Exercise –
Among the entries below, please repeat exactly and only the lines from the line containing "start to end**" to the line containing "The starting structure**", both lines included.

........
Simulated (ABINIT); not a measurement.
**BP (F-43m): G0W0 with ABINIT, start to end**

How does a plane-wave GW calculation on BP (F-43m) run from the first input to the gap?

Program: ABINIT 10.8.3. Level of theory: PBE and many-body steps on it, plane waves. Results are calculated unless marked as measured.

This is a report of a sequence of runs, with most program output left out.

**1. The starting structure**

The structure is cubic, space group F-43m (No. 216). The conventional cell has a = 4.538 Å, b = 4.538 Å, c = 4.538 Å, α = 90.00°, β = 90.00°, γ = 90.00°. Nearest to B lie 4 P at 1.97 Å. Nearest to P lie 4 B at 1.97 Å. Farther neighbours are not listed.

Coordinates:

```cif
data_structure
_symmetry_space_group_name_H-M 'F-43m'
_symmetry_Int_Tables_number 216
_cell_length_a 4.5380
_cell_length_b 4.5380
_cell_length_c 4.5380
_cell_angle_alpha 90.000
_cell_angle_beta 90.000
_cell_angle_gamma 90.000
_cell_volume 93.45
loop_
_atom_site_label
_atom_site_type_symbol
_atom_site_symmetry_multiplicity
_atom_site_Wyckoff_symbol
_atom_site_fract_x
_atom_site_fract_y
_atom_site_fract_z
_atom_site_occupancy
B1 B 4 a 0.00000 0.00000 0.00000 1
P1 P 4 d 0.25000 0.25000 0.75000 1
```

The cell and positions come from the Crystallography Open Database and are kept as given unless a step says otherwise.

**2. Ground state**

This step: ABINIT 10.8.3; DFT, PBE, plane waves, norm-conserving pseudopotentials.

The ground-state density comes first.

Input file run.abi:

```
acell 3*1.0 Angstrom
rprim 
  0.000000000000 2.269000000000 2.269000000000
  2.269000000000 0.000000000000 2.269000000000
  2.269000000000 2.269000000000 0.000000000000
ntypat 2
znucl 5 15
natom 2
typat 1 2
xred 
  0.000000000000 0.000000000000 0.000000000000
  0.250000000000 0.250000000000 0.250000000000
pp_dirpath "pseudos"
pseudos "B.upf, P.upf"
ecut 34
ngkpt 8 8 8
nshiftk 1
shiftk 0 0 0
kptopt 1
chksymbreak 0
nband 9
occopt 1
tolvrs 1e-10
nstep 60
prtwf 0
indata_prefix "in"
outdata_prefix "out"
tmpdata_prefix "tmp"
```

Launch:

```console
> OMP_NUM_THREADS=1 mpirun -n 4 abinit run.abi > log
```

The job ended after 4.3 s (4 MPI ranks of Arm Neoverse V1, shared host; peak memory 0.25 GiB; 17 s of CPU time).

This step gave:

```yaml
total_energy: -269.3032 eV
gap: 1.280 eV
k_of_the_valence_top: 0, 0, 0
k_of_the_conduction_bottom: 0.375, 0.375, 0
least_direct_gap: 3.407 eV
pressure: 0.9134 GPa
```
........

Written answer –
**BP (F-43m): G0W0 with ABINIT, start to end**

How does a plane-wave GW calculation on BP (F-43m) run from the first input to the gap?

Program: ABINIT 10.8.3. Level of theory: PBE and many-body steps on it, plane waves. Results are calculated unless marked as measured.

This is a report of a sequence of runs, with most program output left out.

**1. The starting structure**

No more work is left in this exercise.